====
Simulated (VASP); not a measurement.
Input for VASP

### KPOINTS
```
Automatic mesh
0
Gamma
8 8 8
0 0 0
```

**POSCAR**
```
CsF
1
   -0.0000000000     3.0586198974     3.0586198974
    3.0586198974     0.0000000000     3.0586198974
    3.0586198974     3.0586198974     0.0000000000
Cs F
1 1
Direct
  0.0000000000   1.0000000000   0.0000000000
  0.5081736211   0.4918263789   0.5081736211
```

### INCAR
====

◆ **Assignment**
The records above should be restated exactly, line for line.

◆ **Exercise response**
Simulated (VASP); not a measurement.
Input for VASP

### KPOINTS
```
Automatic mesh
0
Gamma
8 8 8
0 0 0
```

**POSCAR**
```
CsF
1
   -0.0000000000     3.0586198974     3.0586198974
    3.0586198974     0.0000000000     3.0586198974
    3.0586198974     3.0586198974     0.0000000000
Cs F
1 1
Direct
  0.0000000000   1.0000000000   0.0000000000
  0.5081736211   0.4918263789   0.5081736211
```

### INCAR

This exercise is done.